◆ REQUIREMENT
What appears from the first line of the records below through the line containing "The geometry is" must be reproduced verbatim.

◆ EXTRACTED MATERIAL
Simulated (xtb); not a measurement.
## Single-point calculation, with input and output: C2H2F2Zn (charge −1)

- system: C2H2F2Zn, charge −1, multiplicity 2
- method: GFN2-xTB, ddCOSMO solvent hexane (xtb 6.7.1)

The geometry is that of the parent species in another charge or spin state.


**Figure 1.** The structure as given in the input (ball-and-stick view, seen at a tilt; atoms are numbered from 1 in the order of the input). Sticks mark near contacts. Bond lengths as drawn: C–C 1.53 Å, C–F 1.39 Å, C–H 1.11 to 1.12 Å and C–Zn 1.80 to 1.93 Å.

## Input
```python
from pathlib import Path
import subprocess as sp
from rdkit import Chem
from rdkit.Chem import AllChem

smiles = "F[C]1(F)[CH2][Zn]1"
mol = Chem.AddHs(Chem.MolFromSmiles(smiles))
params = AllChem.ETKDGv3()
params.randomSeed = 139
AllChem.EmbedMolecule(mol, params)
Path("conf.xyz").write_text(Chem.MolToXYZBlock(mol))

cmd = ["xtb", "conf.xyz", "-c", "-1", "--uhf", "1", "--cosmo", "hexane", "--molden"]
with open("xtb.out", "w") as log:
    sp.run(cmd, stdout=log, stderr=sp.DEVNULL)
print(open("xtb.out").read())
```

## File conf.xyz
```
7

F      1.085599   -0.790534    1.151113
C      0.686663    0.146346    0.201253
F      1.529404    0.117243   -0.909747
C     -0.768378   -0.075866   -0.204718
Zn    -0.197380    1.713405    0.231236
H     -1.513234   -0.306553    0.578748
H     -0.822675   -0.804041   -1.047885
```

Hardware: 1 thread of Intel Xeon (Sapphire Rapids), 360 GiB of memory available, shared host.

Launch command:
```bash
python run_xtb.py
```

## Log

◆ ANSWER SECTION
Simulated (xtb); not a measurement.
## Single-point calculation, with input and output: C2H2F2Zn (charge −1)

- system: C2H2F2Zn, charge −1, multiplicity 2
- method: GFN2-xTB, ddCOSMO solvent hexane (xtb 6.7.1)

The geometry is that of the parent species in another charge or spin state.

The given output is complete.